START Listed entries

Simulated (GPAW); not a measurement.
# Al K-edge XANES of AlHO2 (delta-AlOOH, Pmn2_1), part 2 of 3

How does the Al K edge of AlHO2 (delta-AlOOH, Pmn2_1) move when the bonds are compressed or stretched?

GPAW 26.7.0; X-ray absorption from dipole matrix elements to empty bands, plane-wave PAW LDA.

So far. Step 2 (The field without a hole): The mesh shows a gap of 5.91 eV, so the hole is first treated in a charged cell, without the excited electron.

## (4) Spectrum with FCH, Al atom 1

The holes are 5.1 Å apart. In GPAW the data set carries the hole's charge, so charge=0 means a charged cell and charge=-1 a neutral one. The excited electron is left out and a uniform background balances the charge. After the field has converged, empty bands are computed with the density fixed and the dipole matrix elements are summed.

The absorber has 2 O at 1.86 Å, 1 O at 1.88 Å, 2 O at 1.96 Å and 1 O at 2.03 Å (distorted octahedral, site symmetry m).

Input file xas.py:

END Listed entries

> **Requirement**: Transcribe the entries above word for word, from the first line through the line containing "GPAW 26.7.0; X-ray", and nothing else.

> **Reply**:
Simulated (GPAW); not a measurement.
# Al K-edge XANES of AlHO2 (delta-AlOOH, Pmn2_1), part 2 of 3

How does the Al K edge of AlHO2 (delta-AlOOH, Pmn2_1) move when the bonds are compressed or stretched?

GPAW 26.7.0; X-ray absorption from dipole matrix elements to empty bands, plane-wave PAW LDA.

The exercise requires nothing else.